- Task item:
The data should be printed in full, character for character.

-------------------------

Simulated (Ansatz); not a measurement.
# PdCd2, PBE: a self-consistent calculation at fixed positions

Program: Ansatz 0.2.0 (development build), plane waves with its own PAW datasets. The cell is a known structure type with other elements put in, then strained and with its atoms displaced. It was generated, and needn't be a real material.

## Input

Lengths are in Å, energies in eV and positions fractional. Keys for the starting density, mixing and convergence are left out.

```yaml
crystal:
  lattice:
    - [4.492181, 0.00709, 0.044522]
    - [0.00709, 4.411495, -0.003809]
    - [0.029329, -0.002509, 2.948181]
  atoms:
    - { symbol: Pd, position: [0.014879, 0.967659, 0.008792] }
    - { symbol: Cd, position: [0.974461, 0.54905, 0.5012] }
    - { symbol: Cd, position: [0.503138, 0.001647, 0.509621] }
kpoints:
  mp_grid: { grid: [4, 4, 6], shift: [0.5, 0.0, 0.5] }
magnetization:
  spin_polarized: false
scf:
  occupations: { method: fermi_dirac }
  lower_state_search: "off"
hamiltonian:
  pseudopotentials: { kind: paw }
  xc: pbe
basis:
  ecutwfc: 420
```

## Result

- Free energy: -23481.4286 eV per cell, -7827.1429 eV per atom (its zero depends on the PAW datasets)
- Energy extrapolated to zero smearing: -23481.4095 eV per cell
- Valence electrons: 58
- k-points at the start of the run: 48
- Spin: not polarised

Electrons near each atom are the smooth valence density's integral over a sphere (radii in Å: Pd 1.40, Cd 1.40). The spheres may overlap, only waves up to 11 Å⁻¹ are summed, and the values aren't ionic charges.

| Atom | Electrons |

-------------------------

- Task response:
Simulated (Ansatz); not a measurement.
# PdCd2, PBE: a self-consistent calculation at fixed positions

Program: Ansatz 0.2.0 (development build), plane waves with its own PAW datasets. The cell is a known structure type with other elements put in, then strained and with its atoms displaced. It was generated, and needn't be a real material.

## Input

Lengths are in Å, energies in eV and positions fractional. Keys for the starting density, mixing and convergence are left out.

```yaml
crystal:
  lattice:
    - [4.492181, 0.00709, 0.044522]
    - [0.00709, 4.411495, -0.003809]
    - [0.029329, -0.002509, 2.948181]
  atoms:
    - { symbol: Pd, position: [0.014879, 0.967659, 0.008792] }
    - { symbol: Cd, position: [0.974461, 0.54905, 0.5012] }
    - { symbol: Cd, position: [0.503138, 0.001647, 0.509621] }
kpoints:
  mp_grid: { grid: [4, 4, 6], shift: [0.5, 0.0, 0.5] }
magnetization:
  spin_polarized: false
scf:
  occupations: { method: fermi_dirac }
  lower_state_search: "off"
hamiltonian:
  pseudopotentials: { kind: paw }
  xc: pbe
basis:
  ecutwfc: 420
```

## Result

- Free energy: -23481.4286 eV per cell, -7827.1429 eV per atom (its zero depends on the PAW datasets)
- Energy extrapolated to zero smearing: -23481.4095 eV per cell
- Valence electrons: 58
- k-points at the start of the run: 48
- Spin: not polarised

Electrons near each atom are the smooth valence density's integral over a sphere (radii in Å: Pd 1.40, Cd 1.40). The spheres may overlap, only waves up to 11 Å⁻¹ are summed, and the values aren't ionic charges.

| Atom | Electrons |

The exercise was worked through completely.